▶ _ACTIVITY_:
The records are given next. Repeat each one exactly.

▶ _EXTRACTED MATERIAL_:
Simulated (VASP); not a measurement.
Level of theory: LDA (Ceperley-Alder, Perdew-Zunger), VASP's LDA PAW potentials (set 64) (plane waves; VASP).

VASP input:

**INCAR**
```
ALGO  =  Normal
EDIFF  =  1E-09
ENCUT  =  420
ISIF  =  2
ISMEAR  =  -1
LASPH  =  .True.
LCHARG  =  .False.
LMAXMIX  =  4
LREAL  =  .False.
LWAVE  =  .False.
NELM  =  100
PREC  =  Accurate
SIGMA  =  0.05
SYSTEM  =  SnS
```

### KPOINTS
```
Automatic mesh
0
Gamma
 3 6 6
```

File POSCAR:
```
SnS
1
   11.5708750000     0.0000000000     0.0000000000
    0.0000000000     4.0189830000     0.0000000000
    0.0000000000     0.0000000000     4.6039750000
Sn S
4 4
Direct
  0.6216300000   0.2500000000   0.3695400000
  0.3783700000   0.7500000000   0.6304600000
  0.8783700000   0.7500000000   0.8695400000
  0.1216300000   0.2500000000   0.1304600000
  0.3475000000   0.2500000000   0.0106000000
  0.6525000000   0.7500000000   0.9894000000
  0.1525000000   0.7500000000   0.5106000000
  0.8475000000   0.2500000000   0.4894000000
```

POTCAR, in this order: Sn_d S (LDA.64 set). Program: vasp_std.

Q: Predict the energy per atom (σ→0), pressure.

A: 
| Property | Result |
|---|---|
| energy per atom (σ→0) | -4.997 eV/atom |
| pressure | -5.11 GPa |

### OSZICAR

▶ _WORKED SOLUTION_:
Simulated (VASP); not a measurement.
Level of theory: LDA (Ceperley-Alder, Perdew-Zunger), VASP's LDA PAW potentials (set 64) (plane waves; VASP).

VASP input:

**INCAR**
```
ALGO  =  Normal
EDIFF  =  1E-09
ENCUT  =  420
ISIF  =  2
ISMEAR  =  -1
LASPH  =  .True.
LCHARG  =  .False.
LMAXMIX  =  4
LREAL  =  .False.
LWAVE  =  .False.
NELM  =  100
PREC  =  Accurate
SIGMA  =  0.05
SYSTEM  =  SnS
```

### KPOINTS
```
Automatic mesh
0
Gamma
 3 6 6
```

File POSCAR:
```
SnS
1
   11.5708750000     0.0000000000     0.0000000000
    0.0000000000     4.0189830000     0.0000000000
    0.0000000000     0.0000000000     4.6039750000
Sn S
4 4
Direct
  0.6216300000   0.2500000000   0.3695400000
  0.3783700000   0.7500000000   0.6304600000
  0.8783700000   0.7500000000   0.8695400000
  0.1216300000   0.2500000000   0.1304600000
  0.3475000000   0.2500000000   0.0106000000
  0.6525000000   0.7500000000   0.9894000000
  0.1525000000   0.7500000000   0.5106000000
  0.8475000000   0.2500000000   0.4894000000
```

POTCAR, in this order: Sn_d S (LDA.64 set). Program: vasp_std.

Q: Predict the energy per atom (σ→0), pressure.

A: 
| Property | Result |
|---|---|
| energy per atom (σ→0) | -4.997 eV/atom |
| pressure | -5.11 GPa |

### OSZICAR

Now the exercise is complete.